**GIVEN ENTRIES**
--- START ---

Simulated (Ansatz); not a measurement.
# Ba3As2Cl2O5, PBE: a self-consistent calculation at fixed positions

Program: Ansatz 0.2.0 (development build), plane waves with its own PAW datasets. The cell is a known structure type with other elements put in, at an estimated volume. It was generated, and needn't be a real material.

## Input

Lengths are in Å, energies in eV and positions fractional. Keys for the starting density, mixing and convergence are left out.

--- END ---

**REQUIRED ACTION**
Everything in the listing must be reproduced exactly; please include every line.

**EXERCISE RESULT**
Simulated (Ansatz); not a measurement.
# Ba3As2Cl2O5, PBE: a self-consistent calculation at fixed positions

Program: Ansatz 0.2.0 (development build), plane waves with its own PAW datasets. The cell is a known structure type with other elements put in, at an estimated volume. It was generated, and needn't be a real material.

## Input

Lengths are in Å, energies in eV and positions fractional. Keys for the starting density, mixing and convergence are left out.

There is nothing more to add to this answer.